-*-

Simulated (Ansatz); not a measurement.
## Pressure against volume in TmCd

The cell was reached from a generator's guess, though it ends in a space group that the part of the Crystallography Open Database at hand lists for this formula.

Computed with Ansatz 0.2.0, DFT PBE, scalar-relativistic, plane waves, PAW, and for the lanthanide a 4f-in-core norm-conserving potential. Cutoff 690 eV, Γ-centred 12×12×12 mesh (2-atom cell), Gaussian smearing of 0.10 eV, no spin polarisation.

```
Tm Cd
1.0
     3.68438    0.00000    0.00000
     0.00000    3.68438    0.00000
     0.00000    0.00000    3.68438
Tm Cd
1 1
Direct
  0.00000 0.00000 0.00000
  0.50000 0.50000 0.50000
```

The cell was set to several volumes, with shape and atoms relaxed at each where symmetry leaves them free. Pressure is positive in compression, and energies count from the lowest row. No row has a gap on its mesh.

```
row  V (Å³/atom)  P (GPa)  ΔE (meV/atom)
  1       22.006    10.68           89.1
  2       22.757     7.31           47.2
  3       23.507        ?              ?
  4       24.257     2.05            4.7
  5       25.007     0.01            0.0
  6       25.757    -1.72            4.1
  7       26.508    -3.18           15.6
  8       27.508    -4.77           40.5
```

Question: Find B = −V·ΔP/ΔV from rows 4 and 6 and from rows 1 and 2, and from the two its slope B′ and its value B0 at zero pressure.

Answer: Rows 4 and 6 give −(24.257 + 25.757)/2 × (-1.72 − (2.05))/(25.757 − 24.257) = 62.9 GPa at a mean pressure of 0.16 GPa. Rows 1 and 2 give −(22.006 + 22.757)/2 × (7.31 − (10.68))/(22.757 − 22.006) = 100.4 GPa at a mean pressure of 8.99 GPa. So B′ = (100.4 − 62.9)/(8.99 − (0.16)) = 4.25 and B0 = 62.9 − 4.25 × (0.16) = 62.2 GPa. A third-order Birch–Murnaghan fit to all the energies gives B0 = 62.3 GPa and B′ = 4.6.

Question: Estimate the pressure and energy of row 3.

-*-

#### [ACTION ITEM]
Nothing but the lines from the beginning of the records through the line with "The cell was reached" should appear, each printed exactly.

#### [TASK ANSWER]
Simulated (Ansatz); not a measurement.
## Pressure against volume in TmCd

The cell was reached from a generator's guess, though it ends in a space group that the part of the Crystallography Open Database at hand lists for this formula.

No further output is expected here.